_Work instruction:_ Nothing may be left out or changed. Print every entry.

_Records supplied:_
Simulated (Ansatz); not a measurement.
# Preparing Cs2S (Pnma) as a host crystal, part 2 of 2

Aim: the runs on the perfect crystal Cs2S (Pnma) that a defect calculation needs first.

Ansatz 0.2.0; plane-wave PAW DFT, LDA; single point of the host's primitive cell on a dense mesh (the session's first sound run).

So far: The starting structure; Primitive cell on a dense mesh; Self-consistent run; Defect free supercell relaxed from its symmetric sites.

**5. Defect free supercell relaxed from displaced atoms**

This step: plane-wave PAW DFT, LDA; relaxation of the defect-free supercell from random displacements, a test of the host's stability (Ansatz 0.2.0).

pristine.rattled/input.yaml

_Response box:_
Simulated (Ansatz); not a measurement.
# Preparing Cs2S (Pnma) as a host crystal, part 2 of 2

Aim: the runs on the perfect crystal Cs2S (Pnma) that a defect calculation needs first.

Ansatz 0.2.0; plane-wave PAW DFT, LDA; single point of the host's primitive cell on a dense mesh (the session's first sound run).

So far: The starting structure; Primitive cell on a dense mesh; Self-consistent run; Defect free supercell relaxed from its symmetric sites.

**5. Defect free supercell relaxed from displaced atoms**

This step: plane-wave PAW DFT, LDA; relaxation of the defect-free supercell from random displacements, a test of the host's stability (Ansatz 0.2.0).

pristine.rattled/input.yaml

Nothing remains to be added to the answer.